Required action:
I would like you to transcribe all of the data exactly.

**** Given entries ****
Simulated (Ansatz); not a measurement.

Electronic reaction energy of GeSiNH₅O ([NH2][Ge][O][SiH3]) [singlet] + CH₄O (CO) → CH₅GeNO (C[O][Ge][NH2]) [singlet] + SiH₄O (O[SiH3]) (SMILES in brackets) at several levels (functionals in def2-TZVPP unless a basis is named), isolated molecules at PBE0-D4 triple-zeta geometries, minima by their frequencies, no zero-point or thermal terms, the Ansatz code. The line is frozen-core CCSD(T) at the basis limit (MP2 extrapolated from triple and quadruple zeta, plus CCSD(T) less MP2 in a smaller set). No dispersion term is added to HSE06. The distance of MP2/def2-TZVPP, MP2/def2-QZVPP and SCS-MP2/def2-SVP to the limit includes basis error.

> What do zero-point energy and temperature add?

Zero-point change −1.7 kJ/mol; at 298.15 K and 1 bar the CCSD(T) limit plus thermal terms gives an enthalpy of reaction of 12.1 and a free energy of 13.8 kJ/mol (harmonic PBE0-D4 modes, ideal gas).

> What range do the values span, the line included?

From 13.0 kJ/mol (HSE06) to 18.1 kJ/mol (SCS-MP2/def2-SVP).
****

Result:
Simulated (Ansatz); not a measurement.

Electronic reaction energy of GeSiNH₅O ([NH2][Ge][O][SiH3]) [singlet] + CH₄O (CO) → CH₅GeNO (C[O][Ge][NH2]) [singlet] + SiH₄O (O[SiH3]) (SMILES in brackets) at several levels (functionals in def2-TZVPP unless a basis is named), isolated molecules at PBE0-D4 triple-zeta geometries, minima by their frequencies, no zero-point or thermal terms, the Ansatz code. The line is frozen-core CCSD(T) at the basis limit (MP2 extrapolated from triple and quadruple zeta, plus CCSD(T) less MP2 in a smaller set). No dispersion term is added to HSE06. The distance of MP2/def2-TZVPP, MP2/def2-QZVPP and SCS-MP2/def2-SVP to the limit includes basis error.

> What do zero-point energy and temperature add?

Zero-point change −1.7 kJ/mol; at 298.15 K and 1 bar the CCSD(T) limit plus thermal terms gives an enthalpy of reaction of 12.1 and a free energy of 13.8 kJ/mol (harmonic PBE0-D4 modes, ideal gas).

> What range do the values span, the line included?

From 13.0 kJ/mol (HSE06) to 18.1 kJ/mol (SCS-MP2/def2-SVP).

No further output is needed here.